Extracted material
- - - -
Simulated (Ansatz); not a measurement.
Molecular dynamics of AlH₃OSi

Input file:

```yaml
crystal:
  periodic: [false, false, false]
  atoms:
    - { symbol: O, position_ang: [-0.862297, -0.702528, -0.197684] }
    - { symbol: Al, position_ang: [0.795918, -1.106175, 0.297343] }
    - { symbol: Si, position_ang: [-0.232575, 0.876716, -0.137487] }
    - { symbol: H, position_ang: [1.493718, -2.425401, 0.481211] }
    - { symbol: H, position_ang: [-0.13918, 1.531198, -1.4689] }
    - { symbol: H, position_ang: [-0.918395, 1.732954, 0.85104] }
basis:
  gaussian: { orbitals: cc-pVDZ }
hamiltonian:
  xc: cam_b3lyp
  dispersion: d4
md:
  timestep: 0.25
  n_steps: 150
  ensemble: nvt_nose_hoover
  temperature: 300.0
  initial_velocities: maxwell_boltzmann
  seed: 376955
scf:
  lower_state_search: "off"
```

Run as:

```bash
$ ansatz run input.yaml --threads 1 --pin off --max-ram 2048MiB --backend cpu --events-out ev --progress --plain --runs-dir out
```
- - - -

Work instruction
Each entry is to be given again, exactly as it stands.

Exercise solution
Simulated (Ansatz); not a measurement.
Molecular dynamics of AlH₃OSi

Input file:

```yaml
crystal:
  periodic: [false, false, false]
  atoms:
    - { symbol: O, position_ang: [-0.862297, -0.702528, -0.197684] }
    - { symbol: Al, position_ang: [0.795918, -1.106175, 0.297343] }
    - { symbol: Si, position_ang: [-0.232575, 0.876716, -0.137487] }
    - { symbol: H, position_ang: [1.493718, -2.425401, 0.481211] }
    - { symbol: H, position_ang: [-0.13918, 1.531198, -1.4689] }
    - { symbol: H, position_ang: [-0.918395, 1.732954, 0.85104] }
basis:
  gaussian: { orbitals: cc-pVDZ }
hamiltonian:
  xc: cam_b3lyp
  dispersion: d4
md:
  timestep: 0.25
  n_steps: 150
  ensemble: nvt_nose_hoover
  temperature: 300.0
  initial_velocities: maxwell_boltzmann
  seed: 376955
scf:
  lower_state_search: "off"
```

Run as:

```bash
$ ansatz run input.yaml --threads 1 --pin off --max-ram 2048MiB --backend cpu --events-out ev --progress --plain --runs-dir out
```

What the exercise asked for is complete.